» Records provided
Content starts

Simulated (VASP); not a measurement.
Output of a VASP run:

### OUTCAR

Content ends

Reproduce exactly the lines that run from the start of the records to the line with "Output of a", both included.

Simulated (VASP); not a measurement.
Output of a VASP run:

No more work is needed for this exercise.